In exact form, please repeat the records from their opening line down to the line with "## Step 1: Candidates", including that line.

● ● ● ● ● ● ●
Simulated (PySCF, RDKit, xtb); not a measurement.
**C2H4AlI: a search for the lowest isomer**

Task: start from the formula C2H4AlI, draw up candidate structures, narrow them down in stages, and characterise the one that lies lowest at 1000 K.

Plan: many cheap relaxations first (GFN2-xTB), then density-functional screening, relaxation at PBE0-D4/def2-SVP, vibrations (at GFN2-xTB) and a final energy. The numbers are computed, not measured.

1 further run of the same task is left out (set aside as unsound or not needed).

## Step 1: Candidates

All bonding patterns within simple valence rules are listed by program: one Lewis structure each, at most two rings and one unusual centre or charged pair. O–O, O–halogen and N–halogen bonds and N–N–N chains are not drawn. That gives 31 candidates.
● ● ● ● ● ● ●

** TASK RESPONSE **
Simulated (PySCF, RDKit, xtb); not a measurement.
**C2H4AlI: a search for the lowest isomer**

Task: start from the formula C2H4AlI, draw up candidate structures, narrow them down in stages, and characterise the one that lies lowest at 1000 K.

Plan: many cheap relaxations first (GFN2-xTB), then density-functional screening, relaxation at PBE0-D4/def2-SVP, vibrations (at GFN2-xTB) and a final energy. The numbers are computed, not measured.

1 further run of the same task is left out (set aside as unsound or not needed).

## Step 1: Candidates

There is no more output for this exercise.